**ACTIVITY**
The data below is to be repeated in full, exactly as given.

==== SUPPLIED DATA ====

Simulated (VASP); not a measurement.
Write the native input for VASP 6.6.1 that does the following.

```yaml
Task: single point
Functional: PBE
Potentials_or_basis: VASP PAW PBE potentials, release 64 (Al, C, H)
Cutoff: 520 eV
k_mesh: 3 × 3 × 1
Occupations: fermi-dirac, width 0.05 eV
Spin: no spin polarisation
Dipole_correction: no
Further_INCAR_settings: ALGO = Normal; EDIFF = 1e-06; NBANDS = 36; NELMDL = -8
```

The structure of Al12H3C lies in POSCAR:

====

**TASK RESULT**
Simulated (VASP); not a measurement.
Write the native input for VASP 6.6.1 that does the following.

```yaml
Task: single point
Functional: PBE
Potentials_or_basis: VASP PAW PBE potentials, release 64 (Al, C, H)
Cutoff: 520 eV
k_mesh: 3 × 3 × 1
Occupations: fermi-dirac, width 0.05 eV
Spin: no spin polarisation
Dipole_correction: no
Further_INCAR_settings: ALGO = Normal; EDIFF = 1e-06; NBANDS = 36; NELMDL = -8
```

The structure of Al12H3C lies in POSCAR:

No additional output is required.